**REQUIREMENT**:
Print the first line of the material below and each line after it, exactly as written, ending with the line that contains "Predict the pressure.".

----- INFORMATION SHOWN

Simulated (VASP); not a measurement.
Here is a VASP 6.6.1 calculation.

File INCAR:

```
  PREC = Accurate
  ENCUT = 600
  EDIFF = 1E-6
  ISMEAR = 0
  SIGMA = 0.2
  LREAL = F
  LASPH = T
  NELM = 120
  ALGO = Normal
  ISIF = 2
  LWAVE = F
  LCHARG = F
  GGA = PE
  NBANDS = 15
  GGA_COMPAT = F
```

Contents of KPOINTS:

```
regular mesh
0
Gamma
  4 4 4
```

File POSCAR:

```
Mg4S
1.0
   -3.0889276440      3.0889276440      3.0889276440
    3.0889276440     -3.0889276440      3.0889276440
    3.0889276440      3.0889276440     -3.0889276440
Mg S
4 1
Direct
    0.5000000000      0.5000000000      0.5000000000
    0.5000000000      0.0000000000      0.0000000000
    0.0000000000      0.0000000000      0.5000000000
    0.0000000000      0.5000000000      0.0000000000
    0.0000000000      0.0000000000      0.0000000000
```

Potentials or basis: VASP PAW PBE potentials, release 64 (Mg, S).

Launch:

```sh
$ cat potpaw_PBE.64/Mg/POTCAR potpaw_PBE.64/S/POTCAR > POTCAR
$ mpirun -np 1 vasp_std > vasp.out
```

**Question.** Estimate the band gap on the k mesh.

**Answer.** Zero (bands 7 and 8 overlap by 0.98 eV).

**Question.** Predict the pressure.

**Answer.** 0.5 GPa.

----------

**TASK OUTPUT**:
Simulated (VASP); not a measurement.
Here is a VASP 6.6.1 calculation.

File INCAR:

```
  PREC = Accurate
  ENCUT = 600
  EDIFF = 1E-6
  ISMEAR = 0
  SIGMA = 0.2
  LREAL = F
  LASPH = T
  NELM = 120
  ALGO = Normal
  ISIF = 2
  LWAVE = F
  LCHARG = F
  GGA = PE
  NBANDS = 15
  GGA_COMPAT = F
```

Contents of KPOINTS:

```
regular mesh
0
Gamma
  4 4 4
```

File POSCAR:

```
Mg4S
1.0
   -3.0889276440      3.0889276440      3.0889276440
    3.0889276440     -3.0889276440      3.0889276440
    3.0889276440      3.0889276440     -3.0889276440
Mg S
4 1
Direct
    0.5000000000      0.5000000000      0.5000000000
    0.5000000000      0.0000000000      0.0000000000
    0.0000000000      0.0000000000      0.5000000000
    0.0000000000      0.5000000000      0.0000000000
    0.0000000000      0.0000000000      0.0000000000
```

Potentials or basis: VASP PAW PBE potentials, release 64 (Mg, S).

Launch:

```sh
$ cat potpaw_PBE.64/Mg/POTCAR potpaw_PBE.64/S/POTCAR > POTCAR
$ mpirun -np 1 vasp_std > vasp.out
```

**Question.** Estimate the band gap on the k mesh.

**Answer.** Zero (bands 7 and 8 overlap by 0.98 eV).

**Question.** Predict the pressure.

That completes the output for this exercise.